• **Information provided**:
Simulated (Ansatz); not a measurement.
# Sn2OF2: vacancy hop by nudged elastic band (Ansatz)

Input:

• **Work order**:
Once you have read the records, output each one exactly as written.

• **Written answer**:
Simulated (Ansatz); not a measurement.
# Sn2OF2: vacancy hop by nudged elastic band (Ansatz)

Input:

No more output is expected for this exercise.